**Brief:**
Return the entries in full, exactly as written.

··· Extracted entries
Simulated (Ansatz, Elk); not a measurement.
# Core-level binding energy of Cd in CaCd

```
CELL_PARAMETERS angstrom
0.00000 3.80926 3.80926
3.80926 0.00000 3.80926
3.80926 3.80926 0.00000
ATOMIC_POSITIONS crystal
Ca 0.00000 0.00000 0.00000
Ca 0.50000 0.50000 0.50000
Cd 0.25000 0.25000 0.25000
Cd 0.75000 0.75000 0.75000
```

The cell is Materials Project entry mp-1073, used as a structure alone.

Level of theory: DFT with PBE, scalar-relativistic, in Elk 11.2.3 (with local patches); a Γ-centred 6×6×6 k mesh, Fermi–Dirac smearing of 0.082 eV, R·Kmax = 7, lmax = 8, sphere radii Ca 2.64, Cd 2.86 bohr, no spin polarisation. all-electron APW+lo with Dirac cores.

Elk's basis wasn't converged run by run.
······

**Response box:**
Simulated (Ansatz, Elk); not a measurement.
# Core-level binding energy of Cd in CaCd

```
CELL_PARAMETERS angstrom
0.00000 3.80926 3.80926
3.80926 0.00000 3.80926
3.80926 3.80926 0.00000
ATOMIC_POSITIONS crystal
Ca 0.00000 0.00000 0.00000
Ca 0.50000 0.50000 0.50000
Cd 0.25000 0.25000 0.25000
Cd 0.75000 0.75000 0.75000
```

The cell is Materials Project entry mp-1073, used as a structure alone.

Level of theory: DFT with PBE, scalar-relativistic, in Elk 11.2.3 (with local patches); a Γ-centred 6×6×6 k mesh, Fermi–Dirac smearing of 0.082 eV, R·Kmax = 7, lmax = 8, sphere radii Ca 2.64, Cd 2.86 bohr, no spin polarisation. all-electron APW+lo with Dirac cores.

Elk's basis wasn't converged run by run.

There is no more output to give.